Write each line again exactly as it is, from the opening line of the records below through the one containing "How much do", and add nothing.

● **DATA SUPPLIED**
•••
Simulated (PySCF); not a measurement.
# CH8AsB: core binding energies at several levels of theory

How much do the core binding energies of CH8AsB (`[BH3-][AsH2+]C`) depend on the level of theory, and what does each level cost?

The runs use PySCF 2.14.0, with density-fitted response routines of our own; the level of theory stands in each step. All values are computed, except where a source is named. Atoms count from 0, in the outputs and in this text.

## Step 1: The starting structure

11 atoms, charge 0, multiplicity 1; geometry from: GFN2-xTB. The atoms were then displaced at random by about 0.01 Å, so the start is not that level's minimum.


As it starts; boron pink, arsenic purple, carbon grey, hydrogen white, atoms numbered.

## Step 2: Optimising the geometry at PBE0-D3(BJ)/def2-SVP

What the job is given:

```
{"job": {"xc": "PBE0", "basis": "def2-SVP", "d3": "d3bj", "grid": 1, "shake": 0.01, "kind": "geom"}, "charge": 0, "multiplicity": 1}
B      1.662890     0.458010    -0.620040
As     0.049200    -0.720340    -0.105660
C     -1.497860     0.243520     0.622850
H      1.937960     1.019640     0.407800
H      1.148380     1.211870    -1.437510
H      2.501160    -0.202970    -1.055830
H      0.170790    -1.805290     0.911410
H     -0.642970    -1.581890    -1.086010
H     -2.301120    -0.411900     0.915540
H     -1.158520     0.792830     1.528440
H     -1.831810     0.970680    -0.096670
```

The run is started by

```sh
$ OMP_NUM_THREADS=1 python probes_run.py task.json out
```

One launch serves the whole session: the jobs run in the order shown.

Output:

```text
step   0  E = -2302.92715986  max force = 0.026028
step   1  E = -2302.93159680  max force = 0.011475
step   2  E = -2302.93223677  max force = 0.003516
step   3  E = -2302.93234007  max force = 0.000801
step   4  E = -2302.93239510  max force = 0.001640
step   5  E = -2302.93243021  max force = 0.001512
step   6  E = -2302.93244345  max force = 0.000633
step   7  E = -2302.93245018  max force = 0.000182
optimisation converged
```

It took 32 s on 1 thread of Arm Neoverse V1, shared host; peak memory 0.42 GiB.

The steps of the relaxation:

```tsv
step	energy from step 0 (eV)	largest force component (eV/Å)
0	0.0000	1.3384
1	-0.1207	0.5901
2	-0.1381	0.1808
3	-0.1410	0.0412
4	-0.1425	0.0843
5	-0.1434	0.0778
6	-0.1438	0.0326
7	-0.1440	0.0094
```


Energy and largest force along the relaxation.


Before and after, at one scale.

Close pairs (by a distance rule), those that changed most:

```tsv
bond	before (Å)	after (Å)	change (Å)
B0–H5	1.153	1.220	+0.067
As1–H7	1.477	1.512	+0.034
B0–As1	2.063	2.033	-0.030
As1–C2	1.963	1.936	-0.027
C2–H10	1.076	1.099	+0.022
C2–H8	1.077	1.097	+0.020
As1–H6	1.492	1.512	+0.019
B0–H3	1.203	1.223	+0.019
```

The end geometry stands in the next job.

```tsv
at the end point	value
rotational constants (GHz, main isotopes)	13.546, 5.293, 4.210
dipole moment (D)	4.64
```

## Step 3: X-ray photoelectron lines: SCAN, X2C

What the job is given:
•••

● **ANSWER AREA**
Simulated (PySCF); not a measurement.
# CH8AsB: core binding energies at several levels of theory

How much do the core binding energies of CH8AsB (`[BH3-][AsH2+]C`) depend on the level of theory, and what does each level cost?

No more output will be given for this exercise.